- Work request -
In the entries that follow, find the line containing "A plain self-consistent", then output exactly every line from the first through that one.

Top of Material shown
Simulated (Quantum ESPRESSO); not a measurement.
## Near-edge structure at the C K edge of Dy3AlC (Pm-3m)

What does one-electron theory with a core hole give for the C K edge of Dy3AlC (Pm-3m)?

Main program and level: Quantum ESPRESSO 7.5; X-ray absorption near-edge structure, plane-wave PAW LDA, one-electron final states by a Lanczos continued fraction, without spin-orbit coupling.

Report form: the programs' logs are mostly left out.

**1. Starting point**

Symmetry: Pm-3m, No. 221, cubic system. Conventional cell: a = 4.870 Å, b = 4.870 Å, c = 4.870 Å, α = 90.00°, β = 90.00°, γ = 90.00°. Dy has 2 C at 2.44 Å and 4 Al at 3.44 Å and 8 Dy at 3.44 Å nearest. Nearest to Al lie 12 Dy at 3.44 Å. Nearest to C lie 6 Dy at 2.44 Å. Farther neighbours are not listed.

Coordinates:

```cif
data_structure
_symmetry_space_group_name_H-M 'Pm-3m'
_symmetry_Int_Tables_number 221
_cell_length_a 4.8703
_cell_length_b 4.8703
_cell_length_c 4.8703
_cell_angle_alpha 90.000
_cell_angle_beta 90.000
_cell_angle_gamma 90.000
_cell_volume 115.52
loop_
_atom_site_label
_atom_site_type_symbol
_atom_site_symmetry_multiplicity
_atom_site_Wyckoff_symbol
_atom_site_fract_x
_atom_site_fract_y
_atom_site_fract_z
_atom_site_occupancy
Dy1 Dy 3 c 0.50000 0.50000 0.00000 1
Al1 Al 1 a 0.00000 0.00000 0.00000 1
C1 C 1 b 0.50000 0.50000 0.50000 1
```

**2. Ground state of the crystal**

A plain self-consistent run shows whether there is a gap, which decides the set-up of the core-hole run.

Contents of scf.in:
Bottom of Material shown

- Answer space -
Simulated (Quantum ESPRESSO); not a measurement.
## Near-edge structure at the C K edge of Dy3AlC (Pm-3m)

What does one-electron theory with a core hole give for the C K edge of Dy3AlC (Pm-3m)?

Main program and level: Quantum ESPRESSO 7.5; X-ray absorption near-edge structure, plane-wave PAW LDA, one-electron final states by a Lanczos continued fraction, without spin-orbit coupling.

Report form: the programs' logs are mostly left out.

**1. Starting point**

Symmetry: Pm-3m, No. 221, cubic system. Conventional cell: a = 4.870 Å, b = 4.870 Å, c = 4.870 Å, α = 90.00°, β = 90.00°, γ = 90.00°. Dy has 2 C at 2.44 Å and 4 Al at 3.44 Å and 8 Dy at 3.44 Å nearest. Nearest to Al lie 12 Dy at 3.44 Å. Nearest to C lie 6 Dy at 2.44 Å. Farther neighbours are not listed.

Coordinates:

```cif
data_structure
_symmetry_space_group_name_H-M 'Pm-3m'
_symmetry_Int_Tables_number 221
_cell_length_a 4.8703
_cell_length_b 4.8703
_cell_length_c 4.8703
_cell_angle_alpha 90.000
_cell_angle_beta 90.000
_cell_angle_gamma 90.000
_cell_volume 115.52
loop_
_atom_site_label
_atom_site_type_symbol
_atom_site_symmetry_multiplicity
_atom_site_Wyckoff_symbol
_atom_site_fract_x
_atom_site_fract_y
_atom_site_fract_z
_atom_site_occupancy
Dy1 Dy 3 c 0.50000 0.50000 0.00000 1
Al1 Al 1 a 0.00000 0.00000 0.00000 1
C1 C 1 b 0.50000 0.50000 0.50000 1
```

**2. Ground state of the crystal**

A plain self-consistent run shows whether there is a gap, which decides the set-up of the core-hole run.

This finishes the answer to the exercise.